[Study material Boundary: Start]
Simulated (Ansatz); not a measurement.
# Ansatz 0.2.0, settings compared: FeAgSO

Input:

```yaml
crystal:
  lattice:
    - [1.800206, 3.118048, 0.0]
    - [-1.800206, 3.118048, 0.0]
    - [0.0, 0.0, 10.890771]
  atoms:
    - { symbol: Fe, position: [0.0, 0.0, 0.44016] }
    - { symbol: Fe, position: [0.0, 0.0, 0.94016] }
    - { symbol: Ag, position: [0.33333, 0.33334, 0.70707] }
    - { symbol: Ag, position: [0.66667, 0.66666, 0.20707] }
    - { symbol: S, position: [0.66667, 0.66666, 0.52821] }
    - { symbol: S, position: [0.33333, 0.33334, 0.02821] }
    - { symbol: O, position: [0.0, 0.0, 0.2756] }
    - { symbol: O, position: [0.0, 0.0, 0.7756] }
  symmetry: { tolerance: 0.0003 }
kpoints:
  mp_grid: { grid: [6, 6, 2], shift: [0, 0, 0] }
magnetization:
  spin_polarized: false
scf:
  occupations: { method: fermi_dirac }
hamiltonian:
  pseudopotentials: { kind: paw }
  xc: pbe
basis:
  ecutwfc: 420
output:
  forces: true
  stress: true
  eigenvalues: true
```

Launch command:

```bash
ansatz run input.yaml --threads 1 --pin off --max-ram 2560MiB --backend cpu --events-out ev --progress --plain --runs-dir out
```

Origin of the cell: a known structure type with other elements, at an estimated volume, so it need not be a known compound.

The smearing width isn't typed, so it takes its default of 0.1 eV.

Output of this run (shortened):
[Study material Boundary: End]

# [Required action]
Return, please, the lines of the data from the first through the line containing "The smearing width", both kept, exactly as they stand and nothing more.

# [Written response]
Simulated (Ansatz); not a measurement.
# Ansatz 0.2.0, settings compared: FeAgSO

Input:

```yaml
crystal:
  lattice:
    - [1.800206, 3.118048, 0.0]
    - [-1.800206, 3.118048, 0.0]
    - [0.0, 0.0, 10.890771]
  atoms:
    - { symbol: Fe, position: [0.0, 0.0, 0.44016] }
    - { symbol: Fe, position: [0.0, 0.0, 0.94016] }
    - { symbol: Ag, position: [0.33333, 0.33334, 0.70707] }
    - { symbol: Ag, position: [0.66667, 0.66666, 0.20707] }
    - { symbol: S, position: [0.66667, 0.66666, 0.52821] }
    - { symbol: S, position: [0.33333, 0.33334, 0.02821] }
    - { symbol: O, position: [0.0, 0.0, 0.2756] }
    - { symbol: O, position: [0.0, 0.0, 0.7756] }
  symmetry: { tolerance: 0.0003 }
kpoints:
  mp_grid: { grid: [6, 6, 2], shift: [0, 0, 0] }
magnetization:
  spin_polarized: false
scf:
  occupations: { method: fermi_dirac }
hamiltonian:
  pseudopotentials: { kind: paw }
  xc: pbe
basis:
  ecutwfc: 420
output:
  forces: true
  stress: true
  eigenvalues: true
```

Launch command:

```bash
ansatz run input.yaml --threads 1 --pin off --max-ram 2560MiB --backend cpu --events-out ev --progress --plain --runs-dir out
```

Origin of the cell: a known structure type with other elements, at an estimated volume, so it need not be a known compound.

The smearing width isn't typed, so it takes its default of 0.1 eV.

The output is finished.